Below are records to be repeated in full. Give them exactly.

..............................

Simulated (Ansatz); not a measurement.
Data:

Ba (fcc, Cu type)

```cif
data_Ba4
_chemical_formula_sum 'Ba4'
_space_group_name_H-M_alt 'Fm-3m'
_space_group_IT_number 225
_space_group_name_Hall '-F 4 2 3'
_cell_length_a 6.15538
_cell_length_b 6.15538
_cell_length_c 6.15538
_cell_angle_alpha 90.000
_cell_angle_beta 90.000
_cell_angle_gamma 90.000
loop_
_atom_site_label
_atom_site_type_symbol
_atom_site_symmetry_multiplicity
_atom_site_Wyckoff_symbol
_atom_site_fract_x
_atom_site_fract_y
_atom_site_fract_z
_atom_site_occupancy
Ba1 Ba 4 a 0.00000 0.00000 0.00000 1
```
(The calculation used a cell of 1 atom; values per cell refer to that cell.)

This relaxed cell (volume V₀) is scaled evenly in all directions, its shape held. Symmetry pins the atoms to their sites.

..............................

Written response:
Simulated (Ansatz); not a measurement.
Data:

Ba (fcc, Cu type)

```cif
data_Ba4
_chemical_formula_sum 'Ba4'
_space_group_name_H-M_alt 'Fm-3m'
_space_group_IT_number 225
_space_group_name_Hall '-F 4 2 3'
_cell_length_a 6.15538
_cell_length_b 6.15538
_cell_length_c 6.15538
_cell_angle_alpha 90.000
_cell_angle_beta 90.000
_cell_angle_gamma 90.000
loop_
_atom_site_label
_atom_site_type_symbol
_atom_site_symmetry_multiplicity
_atom_site_Wyckoff_symbol
_atom_site_fract_x
_atom_site_fract_y
_atom_site_fract_z
_atom_site_occupancy
Ba1 Ba 4 a 0.00000 0.00000 0.00000 1
```
(The calculation used a cell of 1 atom; values per cell refer to that cell.)

This relaxed cell (volume V₀) is scaled evenly in all directions, its shape held. Symmetry pins the atoms to their sites.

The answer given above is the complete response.